#### Exercise:
Only the lines from the top of the material through the line containing "Method: DFT PBE+D3(BJ), scalar-relativistic, plane" should be restated, each one exactly.

#### Source material:
○ ○ ○ ○

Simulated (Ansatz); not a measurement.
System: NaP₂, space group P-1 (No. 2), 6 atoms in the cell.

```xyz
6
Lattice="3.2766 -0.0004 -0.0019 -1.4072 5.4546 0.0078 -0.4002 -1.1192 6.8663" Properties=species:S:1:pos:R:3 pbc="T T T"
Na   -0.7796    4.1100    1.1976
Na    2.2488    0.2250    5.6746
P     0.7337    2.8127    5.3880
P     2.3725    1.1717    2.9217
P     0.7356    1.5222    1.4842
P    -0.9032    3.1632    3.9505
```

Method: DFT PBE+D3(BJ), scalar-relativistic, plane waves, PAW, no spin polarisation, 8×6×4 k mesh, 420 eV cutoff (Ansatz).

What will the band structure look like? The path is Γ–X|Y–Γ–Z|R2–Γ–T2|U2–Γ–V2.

○ ○ ○ ○

#### Answer section:
Simulated (Ansatz); not a measurement.
System: NaP₂, space group P-1 (No. 2), 6 atoms in the cell.

```xyz
6
Lattice="3.2766 -0.0004 -0.0019 -1.4072 5.4546 0.0078 -0.4002 -1.1192 6.8663" Properties=species:S:1:pos:R:3 pbc="T T T"
Na   -0.7796    4.1100    1.1976
Na    2.2488    0.2250    5.6746
P     0.7337    2.8127    5.3880
P     2.3725    1.1717    2.9217
P     0.7356    1.5222    1.4842
P    -0.9032    3.1632    3.9505
```

Method: DFT PBE+D3(BJ), scalar-relativistic, plane waves, PAW, no spin polarisation, 8×6×4 k mesh, 420 eV cutoff (Ansatz).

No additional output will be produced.